■ ■ ■ ■

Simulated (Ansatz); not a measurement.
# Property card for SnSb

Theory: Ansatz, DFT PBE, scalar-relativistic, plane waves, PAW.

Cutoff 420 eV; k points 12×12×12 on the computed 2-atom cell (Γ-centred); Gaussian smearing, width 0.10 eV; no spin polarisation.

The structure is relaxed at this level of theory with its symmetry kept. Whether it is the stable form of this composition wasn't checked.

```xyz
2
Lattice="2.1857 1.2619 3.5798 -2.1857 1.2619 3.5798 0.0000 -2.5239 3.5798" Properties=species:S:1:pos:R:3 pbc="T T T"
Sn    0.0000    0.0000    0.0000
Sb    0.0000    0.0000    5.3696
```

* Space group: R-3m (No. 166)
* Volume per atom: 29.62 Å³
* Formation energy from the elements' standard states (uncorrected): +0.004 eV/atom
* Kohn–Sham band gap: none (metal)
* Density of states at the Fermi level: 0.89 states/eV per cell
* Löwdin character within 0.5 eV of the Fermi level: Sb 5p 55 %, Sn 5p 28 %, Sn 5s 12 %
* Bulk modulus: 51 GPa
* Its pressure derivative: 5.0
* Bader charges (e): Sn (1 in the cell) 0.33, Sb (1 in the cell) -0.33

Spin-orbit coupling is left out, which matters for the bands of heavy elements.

■ ■ ■ ■

ASSIGNMENT →
Only the lines from the beginning of the material above through the line with "Cutoff 420 eV;" are wanted; extract them exactly.

RESPONSE →
Simulated (Ansatz); not a measurement.
# Property card for SnSb

Theory: Ansatz, DFT PBE, scalar-relativistic, plane waves, PAW.

Cutoff 420 eV; k points 12×12×12 on the computed 2-atom cell (Γ-centred); Gaussian smearing, width 0.10 eV; no spin polarisation.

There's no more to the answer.